### PROVIDED MATERIAL
[Start of section]
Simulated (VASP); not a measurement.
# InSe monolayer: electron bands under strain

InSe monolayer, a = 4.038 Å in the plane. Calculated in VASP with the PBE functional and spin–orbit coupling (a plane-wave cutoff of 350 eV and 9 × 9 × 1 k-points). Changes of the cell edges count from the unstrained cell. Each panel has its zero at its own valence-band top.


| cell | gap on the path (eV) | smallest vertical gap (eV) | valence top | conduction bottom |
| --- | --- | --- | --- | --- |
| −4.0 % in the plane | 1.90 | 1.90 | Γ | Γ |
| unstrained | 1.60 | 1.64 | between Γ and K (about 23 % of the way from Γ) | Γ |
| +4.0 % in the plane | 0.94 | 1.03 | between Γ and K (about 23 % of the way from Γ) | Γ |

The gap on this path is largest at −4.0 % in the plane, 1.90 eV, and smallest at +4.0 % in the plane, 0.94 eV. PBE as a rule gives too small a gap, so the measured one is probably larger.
[End of section]

### WORK INSTRUCTION
Copy the lines above exactly, from the very first through the one containing "# InSe monolayer: electron bands under strain", and include no other line.

### PROBLEM SOLUTION
Simulated (VASP); not a measurement.
# InSe monolayer: electron bands under strain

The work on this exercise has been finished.